Could you restate all of the entries, word for word?

:: Record extracts ::
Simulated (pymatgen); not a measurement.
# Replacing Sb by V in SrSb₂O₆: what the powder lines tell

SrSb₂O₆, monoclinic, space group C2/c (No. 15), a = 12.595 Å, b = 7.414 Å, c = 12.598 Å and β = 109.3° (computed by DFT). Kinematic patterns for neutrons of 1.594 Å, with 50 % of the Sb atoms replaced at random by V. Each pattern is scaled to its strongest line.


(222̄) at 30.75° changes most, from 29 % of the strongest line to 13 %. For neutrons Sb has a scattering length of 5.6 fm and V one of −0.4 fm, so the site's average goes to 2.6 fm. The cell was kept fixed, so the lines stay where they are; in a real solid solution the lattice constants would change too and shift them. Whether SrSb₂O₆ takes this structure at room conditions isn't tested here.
:::

**Problem solution**
Simulated (pymatgen); not a measurement.
# Replacing Sb by V in SrSb₂O₆: what the powder lines tell

SrSb₂O₆, monoclinic, space group C2/c (No. 15), a = 12.595 Å, b = 7.414 Å, c = 12.598 Å and β = 109.3° (computed by DFT). Kinematic patterns for neutrons of 1.594 Å, with 50 % of the Sb atoms replaced at random by V. Each pattern is scaled to its strongest line.


(222̄) at 30.75° changes most, from 29 % of the strongest line to 13 %. For neutrons Sb has a scattering length of 5.6 fm and V one of −0.4 fm, so the site's average goes to 2.6 fm. The cell was kept fixed, so the lines stay where they are; in a real solid solution the lattice constants would change too and shift them. Whether SrSb₂O₆ takes this structure at room conditions isn't tested here.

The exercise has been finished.